-- Action item --
Nothing past the line containing "## (1) The cell of the first run" belongs in the output. Copy exactly every line of the data below from the first up to and including it.

-- Information supplied --
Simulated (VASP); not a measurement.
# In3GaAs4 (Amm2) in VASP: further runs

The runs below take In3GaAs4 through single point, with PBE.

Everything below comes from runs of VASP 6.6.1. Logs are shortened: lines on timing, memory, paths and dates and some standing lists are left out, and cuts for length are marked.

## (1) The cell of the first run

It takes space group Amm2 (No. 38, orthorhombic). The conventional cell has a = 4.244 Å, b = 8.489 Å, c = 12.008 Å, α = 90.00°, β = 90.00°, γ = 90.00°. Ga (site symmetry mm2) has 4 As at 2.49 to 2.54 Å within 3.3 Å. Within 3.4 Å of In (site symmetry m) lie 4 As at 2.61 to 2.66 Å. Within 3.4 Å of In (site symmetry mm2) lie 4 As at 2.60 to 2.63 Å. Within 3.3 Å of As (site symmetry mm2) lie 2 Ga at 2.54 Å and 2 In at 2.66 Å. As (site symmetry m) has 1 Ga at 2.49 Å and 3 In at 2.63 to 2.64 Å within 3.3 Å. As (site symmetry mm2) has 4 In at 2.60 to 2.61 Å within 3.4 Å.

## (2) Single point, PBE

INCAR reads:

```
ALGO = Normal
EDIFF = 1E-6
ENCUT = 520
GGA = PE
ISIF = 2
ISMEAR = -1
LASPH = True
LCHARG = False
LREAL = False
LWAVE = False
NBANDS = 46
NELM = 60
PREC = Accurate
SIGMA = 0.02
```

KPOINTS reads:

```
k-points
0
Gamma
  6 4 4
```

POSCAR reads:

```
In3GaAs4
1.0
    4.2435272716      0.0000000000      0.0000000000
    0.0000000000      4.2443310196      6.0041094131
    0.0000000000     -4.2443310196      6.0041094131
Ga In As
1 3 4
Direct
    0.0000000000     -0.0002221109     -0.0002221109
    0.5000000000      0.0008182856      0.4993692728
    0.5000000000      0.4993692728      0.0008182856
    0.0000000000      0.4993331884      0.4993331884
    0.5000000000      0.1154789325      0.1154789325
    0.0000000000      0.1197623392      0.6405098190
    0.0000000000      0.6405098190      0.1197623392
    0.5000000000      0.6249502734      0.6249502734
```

-- Problem solution --
Simulated (VASP); not a measurement.
# In3GaAs4 (Amm2) in VASP: further runs

The runs below take In3GaAs4 through single point, with PBE.

Everything below comes from runs of VASP 6.6.1. Logs are shortened: lines on timing, memory, paths and dates and some standing lists are left out, and cuts for length are marked.

## (1) The cell of the first run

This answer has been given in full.